ACTIVITY
Everything in the listing must be transcribed exactly, from the first line to the last.

+++
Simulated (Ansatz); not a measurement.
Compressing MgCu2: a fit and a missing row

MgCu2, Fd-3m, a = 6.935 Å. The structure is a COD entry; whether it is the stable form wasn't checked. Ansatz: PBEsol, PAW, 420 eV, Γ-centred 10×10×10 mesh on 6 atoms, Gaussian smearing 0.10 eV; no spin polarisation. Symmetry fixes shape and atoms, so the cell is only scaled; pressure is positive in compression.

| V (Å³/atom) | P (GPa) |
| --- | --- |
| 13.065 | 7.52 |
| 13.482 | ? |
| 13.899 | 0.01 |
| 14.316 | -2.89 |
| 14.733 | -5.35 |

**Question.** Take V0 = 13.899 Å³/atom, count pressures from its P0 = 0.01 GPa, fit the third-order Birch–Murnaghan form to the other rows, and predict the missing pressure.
+++

RESPONSE AREA
Simulated (Ansatz); not a measurement.
Compressing MgCu2: a fit and a missing row

MgCu2, Fd-3m, a = 6.935 Å. The structure is a COD entry; whether it is the stable form wasn't checked. Ansatz: PBEsol, PAW, 420 eV, Γ-centred 10×10×10 mesh on 6 atoms, Gaussian smearing 0.10 eV; no spin polarisation. Symmetry fixes shape and atoms, so the cell is only scaled; pressure is positive in compression.

| V (Å³/atom) | P (GPa) |
| --- | --- |
| 13.065 | 7.52 |
| 13.482 | ? |
| 13.899 | 0.01 |
| 14.316 | -2.89 |
| 14.733 | -5.35 |

**Question.** Take V0 = 13.899 Å³/atom, count pressures from its P0 = 0.01 GPa, fit the third-order Birch–Murnaghan form to the other rows, and predict the missing pressure.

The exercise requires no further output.